GIVEN ENTRIES below:

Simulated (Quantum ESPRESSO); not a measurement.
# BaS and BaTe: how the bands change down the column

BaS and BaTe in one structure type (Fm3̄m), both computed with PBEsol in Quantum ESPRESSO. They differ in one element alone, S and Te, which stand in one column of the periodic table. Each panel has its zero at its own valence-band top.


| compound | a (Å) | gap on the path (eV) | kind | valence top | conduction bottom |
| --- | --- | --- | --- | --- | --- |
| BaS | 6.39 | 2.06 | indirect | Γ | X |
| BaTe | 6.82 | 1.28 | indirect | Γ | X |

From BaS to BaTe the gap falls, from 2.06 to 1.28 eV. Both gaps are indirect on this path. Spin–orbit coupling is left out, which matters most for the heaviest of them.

End of GIVEN ENTRIES.

WORK REQUEST => From the top of the material above, print every line exactly, ending with the line that holds "1.28 | indirect | Γ | X |".

TASK OUTPUT =>
Simulated (Quantum ESPRESSO); not a measurement.
# BaS and BaTe: how the bands change down the column

BaS and BaTe in one structure type (Fm3̄m), both computed with PBEsol in Quantum ESPRESSO. They differ in one element alone, S and Te, which stand in one column of the periodic table. Each panel has its zero at its own valence-band top.


| compound | a (Å) | gap on the path (eV) | kind | valence top | conduction bottom |
| --- | --- | --- | --- | --- | --- |
| BaS | 6.39 | 2.06 | indirect | Γ | X |
| BaTe | 6.82 | 1.28 | indirect | Γ | X |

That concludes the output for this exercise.